Transcribe the listing below in its entirety.

> [ENTRIES SUPPLIED]
=== Begin Enclosure ===

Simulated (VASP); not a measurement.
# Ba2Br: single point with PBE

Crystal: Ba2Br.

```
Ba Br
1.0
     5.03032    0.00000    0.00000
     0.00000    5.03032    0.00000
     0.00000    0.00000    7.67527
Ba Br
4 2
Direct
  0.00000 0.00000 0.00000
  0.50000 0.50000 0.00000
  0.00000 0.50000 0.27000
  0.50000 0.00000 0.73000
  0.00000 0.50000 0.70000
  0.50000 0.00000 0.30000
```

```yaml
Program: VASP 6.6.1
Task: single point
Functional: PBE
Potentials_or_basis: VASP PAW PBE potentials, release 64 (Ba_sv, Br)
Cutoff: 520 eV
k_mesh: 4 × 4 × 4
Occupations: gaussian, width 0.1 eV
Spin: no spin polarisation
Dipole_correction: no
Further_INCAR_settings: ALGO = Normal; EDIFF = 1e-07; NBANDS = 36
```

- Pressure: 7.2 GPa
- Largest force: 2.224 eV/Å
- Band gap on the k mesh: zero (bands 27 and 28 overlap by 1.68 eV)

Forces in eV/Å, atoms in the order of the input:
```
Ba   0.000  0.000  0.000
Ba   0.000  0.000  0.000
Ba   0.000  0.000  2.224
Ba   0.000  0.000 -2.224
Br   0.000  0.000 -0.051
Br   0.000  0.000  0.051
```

=== End Enclosure ===

> [EXERCISE SOLUTION]
Simulated (VASP); not a measurement.
# Ba2Br: single point with PBE

Crystal: Ba2Br.

```
Ba Br
1.0
     5.03032    0.00000    0.00000
     0.00000    5.03032    0.00000
     0.00000    0.00000    7.67527
Ba Br
4 2
Direct
  0.00000 0.00000 0.00000
  0.50000 0.50000 0.00000
  0.00000 0.50000 0.27000
  0.50000 0.00000 0.73000
  0.00000 0.50000 0.70000
  0.50000 0.00000 0.30000
```

```yaml
Program: VASP 6.6.1
Task: single point
Functional: PBE
Potentials_or_basis: VASP PAW PBE potentials, release 64 (Ba_sv, Br)
Cutoff: 520 eV
k_mesh: 4 × 4 × 4
Occupations: gaussian, width 0.1 eV
Spin: no spin polarisation
Dipole_correction: no
Further_INCAR_settings: ALGO = Normal; EDIFF = 1e-07; NBANDS = 36
```

- Pressure: 7.2 GPa
- Largest force: 2.224 eV/Å
- Band gap on the k mesh: zero (bands 27 and 28 overlap by 1.68 eV)

Forces in eV/Å, atoms in the order of the input:
```
Ba   0.000  0.000  0.000
Ba   0.000  0.000  0.000
Ba   0.000  0.000  2.224
Ba   0.000  0.000 -2.224
Br   0.000  0.000 -0.051
Br   0.000  0.000  0.051
```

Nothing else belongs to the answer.